* WORK INSTRUCTION
Nothing in the records may be dropped. Retype them all exactly.

──────────────────────────────
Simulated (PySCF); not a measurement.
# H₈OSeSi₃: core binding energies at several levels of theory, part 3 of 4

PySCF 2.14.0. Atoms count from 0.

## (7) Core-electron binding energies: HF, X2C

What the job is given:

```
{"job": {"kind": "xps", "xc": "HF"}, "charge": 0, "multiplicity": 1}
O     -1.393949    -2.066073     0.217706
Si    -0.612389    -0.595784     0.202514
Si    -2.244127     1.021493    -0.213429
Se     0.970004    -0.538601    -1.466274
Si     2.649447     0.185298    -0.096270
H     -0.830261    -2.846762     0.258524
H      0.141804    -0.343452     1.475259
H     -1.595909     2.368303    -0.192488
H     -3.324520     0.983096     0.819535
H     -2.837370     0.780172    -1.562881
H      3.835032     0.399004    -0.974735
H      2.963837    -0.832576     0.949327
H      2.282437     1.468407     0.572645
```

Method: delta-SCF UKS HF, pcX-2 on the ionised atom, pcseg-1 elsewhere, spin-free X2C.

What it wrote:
──────────────────────────────

* TASK SOLUTION
Simulated (PySCF); not a measurement.
# H₈OSeSi₃: core binding energies at several levels of theory, part 3 of 4

PySCF 2.14.0. Atoms count from 0.

## (7) Core-electron binding energies: HF, X2C

What the job is given:

```
{"job": {"kind": "xps", "xc": "HF"}, "charge": 0, "multiplicity": 1}
O     -1.393949    -2.066073     0.217706
Si    -0.612389    -0.595784     0.202514
Si    -2.244127     1.021493    -0.213429
Se     0.970004    -0.538601    -1.466274
Si     2.649447     0.185298    -0.096270
H     -0.830261    -2.846762     0.258524
H      0.141804    -0.343452     1.475259
H     -1.595909     2.368303    -0.192488
H     -3.324520     0.983096     0.819535
H     -2.837370     0.780172    -1.562881
H      3.835032     0.399004    -0.974735
H      2.963837    -0.832576     0.949327
H      2.282437     1.468407     0.572645
```

Method: delta-SCF UKS HF, pcX-2 on the ionised atom, pcseg-1 elsewhere, spin-free X2C.

What it wrote:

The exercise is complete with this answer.